*WORK INSTRUCTION*.
Starting with the first line and ending with the one that holds "Some settings of", retype the entries exactly.

*GIVEN INFORMATION*.
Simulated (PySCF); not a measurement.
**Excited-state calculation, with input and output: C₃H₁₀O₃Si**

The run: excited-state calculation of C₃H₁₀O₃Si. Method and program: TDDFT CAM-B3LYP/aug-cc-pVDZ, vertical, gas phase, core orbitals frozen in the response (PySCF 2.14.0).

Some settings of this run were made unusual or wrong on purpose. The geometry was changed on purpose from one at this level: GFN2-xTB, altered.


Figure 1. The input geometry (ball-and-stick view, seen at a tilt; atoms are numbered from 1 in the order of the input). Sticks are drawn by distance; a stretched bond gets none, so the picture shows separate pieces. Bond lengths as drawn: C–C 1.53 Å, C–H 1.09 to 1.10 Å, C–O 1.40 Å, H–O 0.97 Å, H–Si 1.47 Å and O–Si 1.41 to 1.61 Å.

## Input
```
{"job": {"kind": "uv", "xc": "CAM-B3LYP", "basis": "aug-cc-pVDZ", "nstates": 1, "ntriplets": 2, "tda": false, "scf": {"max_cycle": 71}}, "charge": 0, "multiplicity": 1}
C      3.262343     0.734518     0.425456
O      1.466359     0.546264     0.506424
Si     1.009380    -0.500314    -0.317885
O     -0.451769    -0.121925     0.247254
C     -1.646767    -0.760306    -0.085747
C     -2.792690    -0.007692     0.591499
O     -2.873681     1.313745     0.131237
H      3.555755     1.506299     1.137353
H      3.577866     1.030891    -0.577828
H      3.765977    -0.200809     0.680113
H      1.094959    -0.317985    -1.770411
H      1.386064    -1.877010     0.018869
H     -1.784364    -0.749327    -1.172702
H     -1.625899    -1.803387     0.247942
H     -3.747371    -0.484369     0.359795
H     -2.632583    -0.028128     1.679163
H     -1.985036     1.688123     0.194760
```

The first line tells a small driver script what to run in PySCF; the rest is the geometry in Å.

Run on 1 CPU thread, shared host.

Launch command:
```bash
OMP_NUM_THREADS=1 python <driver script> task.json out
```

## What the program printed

*EXERCISE OUTPUT*.
Simulated (PySCF); not a measurement.
**Excited-state calculation, with input and output: C₃H₁₀O₃Si**

The run: excited-state calculation of C₃H₁₀O₃Si. Method and program: TDDFT CAM-B3LYP/aug-cc-pVDZ, vertical, gas phase, core orbitals frozen in the response (PySCF 2.14.0).

Some settings of this run were made unusual or wrong on purpose. The geometry was changed on purpose from one at this level: GFN2-xTB, altered.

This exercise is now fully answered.